Work instruction: Repeat the listing below in full.

================================

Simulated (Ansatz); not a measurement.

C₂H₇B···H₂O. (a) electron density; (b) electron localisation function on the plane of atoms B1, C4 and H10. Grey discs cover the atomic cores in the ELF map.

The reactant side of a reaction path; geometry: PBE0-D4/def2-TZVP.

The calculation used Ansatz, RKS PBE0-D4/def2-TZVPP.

================================

Exercise output:
Simulated (Ansatz); not a measurement.

C₂H₇B···H₂O. (a) electron density; (b) electron localisation function on the plane of atoms B1, C4 and H10. Grey discs cover the atomic cores in the ELF map.

The reactant side of a reaction path; geometry: PBE0-D4/def2-TZVP.

The calculation used Ansatz, RKS PBE0-D4/def2-TZVPP.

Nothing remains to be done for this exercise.